▶ _EXTRACTED ENTRIES_
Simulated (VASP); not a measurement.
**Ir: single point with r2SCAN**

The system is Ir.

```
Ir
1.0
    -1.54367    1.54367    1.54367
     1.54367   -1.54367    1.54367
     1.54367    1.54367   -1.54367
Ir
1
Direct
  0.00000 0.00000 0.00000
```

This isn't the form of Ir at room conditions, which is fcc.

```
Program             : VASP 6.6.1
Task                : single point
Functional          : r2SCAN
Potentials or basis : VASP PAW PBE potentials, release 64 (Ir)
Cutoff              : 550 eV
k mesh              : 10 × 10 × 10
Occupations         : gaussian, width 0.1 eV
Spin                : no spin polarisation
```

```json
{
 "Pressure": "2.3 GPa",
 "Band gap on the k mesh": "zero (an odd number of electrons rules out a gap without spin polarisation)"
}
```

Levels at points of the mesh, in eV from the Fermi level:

▶ _WORK INSTRUCTION_
Please copy each line above exactly as written.

▶ _EXERCISE OUTPUT_
Simulated (VASP); not a measurement.
**Ir: single point with r2SCAN**

The system is Ir.

```
Ir
1.0
    -1.54367    1.54367    1.54367
     1.54367   -1.54367    1.54367
     1.54367    1.54367   -1.54367
Ir
1
Direct
  0.00000 0.00000 0.00000
```

This isn't the form of Ir at room conditions, which is fcc.

```
Program             : VASP 6.6.1
Task                : single point
Functional          : r2SCAN
Potentials or basis : VASP PAW PBE potentials, release 64 (Ir)
Cutoff              : 550 eV
k mesh              : 10 × 10 × 10
Occupations         : gaussian, width 0.1 eV
Spin                : no spin polarisation
```

```json
{
 "Pressure": "2.3 GPa",
 "Band gap on the k mesh": "zero (an odd number of electrons rules out a gap without spin polarisation)"
}
```

Levels at points of the mesh, in eV from the Fermi level:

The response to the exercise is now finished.